Required action → What you return must match the records word for word.

Dataset records →
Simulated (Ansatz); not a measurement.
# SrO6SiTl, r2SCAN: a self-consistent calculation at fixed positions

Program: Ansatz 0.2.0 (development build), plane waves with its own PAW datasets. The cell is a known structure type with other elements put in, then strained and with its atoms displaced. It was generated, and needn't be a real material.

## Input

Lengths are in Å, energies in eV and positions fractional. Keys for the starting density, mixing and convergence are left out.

Response →
Simulated (Ansatz); not a measurement.
# SrO6SiTl, r2SCAN: a self-consistent calculation at fixed positions

Program: Ansatz 0.2.0 (development build), plane waves with its own PAW datasets. The cell is a known structure type with other elements put in, then strained and with its atoms displaced. It was generated, and needn't be a real material.

## Input

Lengths are in Å, energies in eV and positions fractional. Keys for the starting density, mixing and convergence are left out.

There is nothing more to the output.